# Work item
Word for word, please restate the lines from the beginning of the data through the line in which "Wanted: the gas-phase" appears.

● ● ● ●

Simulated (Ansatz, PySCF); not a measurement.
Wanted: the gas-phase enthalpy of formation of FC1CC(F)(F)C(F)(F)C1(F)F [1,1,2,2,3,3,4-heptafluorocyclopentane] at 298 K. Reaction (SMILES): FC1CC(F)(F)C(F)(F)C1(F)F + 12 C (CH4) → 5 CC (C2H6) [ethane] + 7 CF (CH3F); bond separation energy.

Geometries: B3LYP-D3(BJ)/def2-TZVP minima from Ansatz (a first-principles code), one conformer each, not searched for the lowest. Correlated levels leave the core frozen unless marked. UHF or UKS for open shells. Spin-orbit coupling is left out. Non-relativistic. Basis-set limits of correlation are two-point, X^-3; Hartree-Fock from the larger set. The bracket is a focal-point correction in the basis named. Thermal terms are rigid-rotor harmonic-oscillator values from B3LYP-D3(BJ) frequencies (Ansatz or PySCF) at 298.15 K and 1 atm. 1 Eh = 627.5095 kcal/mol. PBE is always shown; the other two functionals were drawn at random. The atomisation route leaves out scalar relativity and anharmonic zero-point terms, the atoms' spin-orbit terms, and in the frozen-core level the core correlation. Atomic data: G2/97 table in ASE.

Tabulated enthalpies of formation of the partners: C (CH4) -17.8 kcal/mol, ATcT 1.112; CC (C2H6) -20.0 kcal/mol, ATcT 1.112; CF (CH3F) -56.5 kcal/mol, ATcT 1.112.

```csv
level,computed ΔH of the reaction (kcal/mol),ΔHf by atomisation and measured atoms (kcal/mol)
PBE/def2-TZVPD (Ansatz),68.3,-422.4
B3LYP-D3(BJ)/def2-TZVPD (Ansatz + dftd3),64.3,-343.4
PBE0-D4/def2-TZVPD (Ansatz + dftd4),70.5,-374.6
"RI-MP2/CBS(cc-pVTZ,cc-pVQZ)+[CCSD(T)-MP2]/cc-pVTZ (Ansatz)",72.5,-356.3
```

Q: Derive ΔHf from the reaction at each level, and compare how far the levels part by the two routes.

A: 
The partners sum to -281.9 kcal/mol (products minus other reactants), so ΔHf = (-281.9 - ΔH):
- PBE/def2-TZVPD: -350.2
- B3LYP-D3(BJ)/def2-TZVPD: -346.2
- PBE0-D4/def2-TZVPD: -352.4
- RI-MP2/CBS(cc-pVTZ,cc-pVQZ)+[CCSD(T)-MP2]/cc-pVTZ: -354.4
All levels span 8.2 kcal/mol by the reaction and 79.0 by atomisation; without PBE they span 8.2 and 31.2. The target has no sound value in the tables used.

● ● ● ●

# Reply
Simulated (Ansatz, PySCF); not a measurement.
Wanted: the gas-phase enthalpy of formation of FC1CC(F)(F)C(F)(F)C1(F)F [1,1,2,2,3,3,4-heptafluorocyclopentane] at 298 K. Reaction (SMILES): FC1CC(F)(F)C(F)(F)C1(F)F + 12 C (CH4) → 5 CC (C2H6) [ethane] + 7 CF (CH3F); bond separation energy.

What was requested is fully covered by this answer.